MATERIAL SHOWN:
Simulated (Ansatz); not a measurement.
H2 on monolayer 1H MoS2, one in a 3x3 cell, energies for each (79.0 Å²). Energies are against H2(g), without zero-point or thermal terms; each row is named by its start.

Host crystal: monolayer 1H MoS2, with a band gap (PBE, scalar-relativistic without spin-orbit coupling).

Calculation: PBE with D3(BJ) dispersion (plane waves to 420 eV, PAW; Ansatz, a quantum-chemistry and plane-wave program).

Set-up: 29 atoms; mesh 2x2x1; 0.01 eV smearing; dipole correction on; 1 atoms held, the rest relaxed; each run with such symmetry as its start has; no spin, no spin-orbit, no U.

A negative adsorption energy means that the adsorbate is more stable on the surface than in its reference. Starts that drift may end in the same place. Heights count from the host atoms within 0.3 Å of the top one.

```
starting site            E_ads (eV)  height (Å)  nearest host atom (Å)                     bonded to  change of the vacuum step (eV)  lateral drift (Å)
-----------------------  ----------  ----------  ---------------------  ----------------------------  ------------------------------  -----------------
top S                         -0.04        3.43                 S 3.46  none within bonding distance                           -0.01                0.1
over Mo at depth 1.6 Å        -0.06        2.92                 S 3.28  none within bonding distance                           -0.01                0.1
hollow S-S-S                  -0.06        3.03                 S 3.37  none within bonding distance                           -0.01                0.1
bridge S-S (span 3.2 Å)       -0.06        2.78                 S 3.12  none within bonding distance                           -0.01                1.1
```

WORK REQUEST: Through the line that holds "Calculation: PBE with", repeat the material above exactly, starting at its first line.

ANSWER SPACE:
Simulated (Ansatz); not a measurement.
H2 on monolayer 1H MoS2, one in a 3x3 cell, energies for each (79.0 Å²). Energies are against H2(g), without zero-point or thermal terms; each row is named by its start.

Host crystal: monolayer 1H MoS2, with a band gap (PBE, scalar-relativistic without spin-orbit coupling).

Calculation: PBE with D3(BJ) dispersion (plane waves to 420 eV, PAW; Ansatz, a quantum-chemistry and plane-wave program).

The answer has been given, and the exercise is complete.